▶ DATA SUPPLIED:
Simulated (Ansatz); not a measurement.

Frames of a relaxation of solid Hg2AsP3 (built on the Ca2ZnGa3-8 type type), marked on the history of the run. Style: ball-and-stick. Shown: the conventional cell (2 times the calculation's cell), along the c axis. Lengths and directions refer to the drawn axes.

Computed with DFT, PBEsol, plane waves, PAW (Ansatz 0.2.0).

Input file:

▶ BRIEF: From the records above, quote only the lines running from the line with "Frames of a" to the line with "Computed with DFT, PBEsol, plane", both lines included.

▶ EXERCISE SOLUTION:
Frames of a relaxation of solid Hg2AsP3 (built on the Ca2ZnGa3-8 type type), marked on the history of the run. Style: ball-and-stick. Shown: the conventional cell (2 times the calculation's cell), along the c axis. Lengths and directions refer to the drawn axes.

Computed with DFT, PBEsol, plane waves, PAW (Ansatz 0.2.0).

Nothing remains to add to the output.